______________________________

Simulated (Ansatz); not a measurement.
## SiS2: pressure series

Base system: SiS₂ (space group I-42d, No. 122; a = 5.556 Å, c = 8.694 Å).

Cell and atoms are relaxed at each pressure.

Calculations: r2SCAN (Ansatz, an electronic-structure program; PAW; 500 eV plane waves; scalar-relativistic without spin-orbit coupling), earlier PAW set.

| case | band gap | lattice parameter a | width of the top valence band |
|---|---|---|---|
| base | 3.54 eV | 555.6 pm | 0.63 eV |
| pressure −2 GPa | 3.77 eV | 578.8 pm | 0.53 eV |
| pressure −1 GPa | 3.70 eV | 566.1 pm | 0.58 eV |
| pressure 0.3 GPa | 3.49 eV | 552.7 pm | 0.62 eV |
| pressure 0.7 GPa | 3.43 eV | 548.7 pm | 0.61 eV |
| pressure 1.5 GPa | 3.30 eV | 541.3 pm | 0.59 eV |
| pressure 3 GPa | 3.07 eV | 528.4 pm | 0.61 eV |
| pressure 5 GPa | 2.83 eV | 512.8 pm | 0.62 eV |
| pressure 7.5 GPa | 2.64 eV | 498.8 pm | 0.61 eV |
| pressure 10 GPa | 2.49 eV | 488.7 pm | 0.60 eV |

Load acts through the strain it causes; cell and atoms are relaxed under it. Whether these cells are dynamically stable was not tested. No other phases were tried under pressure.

______________________________

■ Work item
The answer is the lines above between the line holding "548.7 pm | 0.61 eV |" and the line holding "498.8 pm | 0.61 eV |", inclusive, each written out exactly, and no others.

■ Task answer
| pressure 0.7 GPa | 3.43 eV | 548.7 pm | 0.61 eV |
| pressure 1.5 GPa | 3.30 eV | 541.3 pm | 0.59 eV |
| pressure 3 GPa | 3.07 eV | 528.4 pm | 0.61 eV |
| pressure 5 GPa | 2.83 eV | 512.8 pm | 0.62 eV |
| pressure 7.5 GPa | 2.64 eV | 498.8 pm | 0.61 eV |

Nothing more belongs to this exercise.